*Data to examine*:
==============================
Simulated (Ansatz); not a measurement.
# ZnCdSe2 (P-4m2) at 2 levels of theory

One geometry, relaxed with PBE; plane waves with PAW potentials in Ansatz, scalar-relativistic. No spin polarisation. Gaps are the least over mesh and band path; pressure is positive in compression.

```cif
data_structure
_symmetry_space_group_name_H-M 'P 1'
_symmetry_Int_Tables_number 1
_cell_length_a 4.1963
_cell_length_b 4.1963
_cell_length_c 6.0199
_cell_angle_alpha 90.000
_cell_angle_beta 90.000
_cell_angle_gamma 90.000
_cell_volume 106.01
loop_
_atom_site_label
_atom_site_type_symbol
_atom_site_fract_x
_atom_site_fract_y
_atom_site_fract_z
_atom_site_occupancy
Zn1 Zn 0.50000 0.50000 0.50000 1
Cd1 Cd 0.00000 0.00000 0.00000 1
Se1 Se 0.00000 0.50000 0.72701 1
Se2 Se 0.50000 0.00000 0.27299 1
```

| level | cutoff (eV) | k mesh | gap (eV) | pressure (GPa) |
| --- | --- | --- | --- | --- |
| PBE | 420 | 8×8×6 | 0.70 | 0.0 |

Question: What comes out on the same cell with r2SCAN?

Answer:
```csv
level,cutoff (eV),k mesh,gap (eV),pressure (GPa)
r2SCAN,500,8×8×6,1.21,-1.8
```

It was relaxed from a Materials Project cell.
==============================

Repeat, word for word, the lines from the start of the records to the line that contains "0.70 | 0.0 |", both of them included, and no others.

Simulated (Ansatz); not a measurement.
# ZnCdSe2 (P-4m2) at 2 levels of theory

One geometry, relaxed with PBE; plane waves with PAW potentials in Ansatz, scalar-relativistic. No spin polarisation. Gaps are the least over mesh and band path; pressure is positive in compression.

```cif
data_structure
_symmetry_space_group_name_H-M 'P 1'
_symmetry_Int_Tables_number 1
_cell_length_a 4.1963
_cell_length_b 4.1963
_cell_length_c 6.0199
_cell_angle_alpha 90.000
_cell_angle_beta 90.000
_cell_angle_gamma 90.000
_cell_volume 106.01
loop_
_atom_site_label
_atom_site_type_symbol
_atom_site_fract_x
_atom_site_fract_y
_atom_site_fract_z
_atom_site_occupancy
Zn1 Zn 0.50000 0.50000 0.50000 1
Cd1 Cd 0.00000 0.00000 0.00000 1
Se1 Se 0.00000 0.50000 0.72701 1
Se2 Se 0.50000 0.00000 0.27299 1
```

| level | cutoff (eV) | k mesh | gap (eV) | pressure (GPa) |
| --- | --- | --- | --- | --- |
| PBE | 420 | 8×8×6 | 0.70 | 0.0 |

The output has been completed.